[DATASET CONTENT Boundary: Start]
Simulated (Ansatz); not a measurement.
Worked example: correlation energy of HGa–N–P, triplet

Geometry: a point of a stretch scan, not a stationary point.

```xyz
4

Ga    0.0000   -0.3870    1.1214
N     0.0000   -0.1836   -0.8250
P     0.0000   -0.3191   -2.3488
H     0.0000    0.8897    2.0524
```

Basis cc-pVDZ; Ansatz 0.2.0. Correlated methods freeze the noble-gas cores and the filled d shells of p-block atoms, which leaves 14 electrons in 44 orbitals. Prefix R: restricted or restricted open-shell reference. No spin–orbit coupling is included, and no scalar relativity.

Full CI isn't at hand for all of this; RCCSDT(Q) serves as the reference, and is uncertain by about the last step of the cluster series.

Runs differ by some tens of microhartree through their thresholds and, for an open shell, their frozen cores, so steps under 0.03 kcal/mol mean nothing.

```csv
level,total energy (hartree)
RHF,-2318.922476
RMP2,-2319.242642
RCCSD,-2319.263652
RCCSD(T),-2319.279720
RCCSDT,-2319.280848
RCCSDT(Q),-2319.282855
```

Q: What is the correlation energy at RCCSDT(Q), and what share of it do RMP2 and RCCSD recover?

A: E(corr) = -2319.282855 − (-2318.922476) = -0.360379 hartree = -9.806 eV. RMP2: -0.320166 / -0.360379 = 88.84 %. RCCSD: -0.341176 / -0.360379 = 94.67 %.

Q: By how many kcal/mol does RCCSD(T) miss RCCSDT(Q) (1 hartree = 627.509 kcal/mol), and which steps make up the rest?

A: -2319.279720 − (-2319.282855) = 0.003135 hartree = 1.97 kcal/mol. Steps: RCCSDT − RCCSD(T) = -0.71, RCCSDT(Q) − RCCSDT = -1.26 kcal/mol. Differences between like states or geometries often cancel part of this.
[DATASET CONTENT Boundary: End]

▶ **ACTION ITEM**: In the listing above, locate the line with "Basis cc-pVDZ; Ansatz" and the line with "Q: By how many", then extract exactly those lines and every line between them, and nothing more.

▶ **YOUR SOLUTION**:
Basis cc-pVDZ; Ansatz 0.2.0. Correlated methods freeze the noble-gas cores and the filled d shells of p-block atoms, which leaves 14 electrons in 44 orbitals. Prefix R: restricted or restricted open-shell reference. No spin–orbit coupling is included, and no scalar relativity.

Full CI isn't at hand for all of this; RCCSDT(Q) serves as the reference, and is uncertain by about the last step of the cluster series.

Runs differ by some tens of microhartree through their thresholds and, for an open shell, their frozen cores, so steps under 0.03 kcal/mol mean nothing.

```csv
level,total energy (hartree)
RHF,-2318.922476
RMP2,-2319.242642
RCCSD,-2319.263652
RCCSD(T),-2319.279720
RCCSDT,-2319.280848
RCCSDT(Q),-2319.282855
```

Q: What is the correlation energy at RCCSDT(Q), and what share of it do RMP2 and RCCSD recover?

A: E(corr) = -2319.282855 − (-2318.922476) = -0.360379 hartree = -9.806 eV. RMP2: -0.320166 / -0.360379 = 88.84 %. RCCSD: -0.341176 / -0.360379 = 94.67 %.

Q: By how many kcal/mol does RCCSD(T) miss RCCSDT(Q) (1 hartree = 627.509 kcal/mol), and which steps make up the rest?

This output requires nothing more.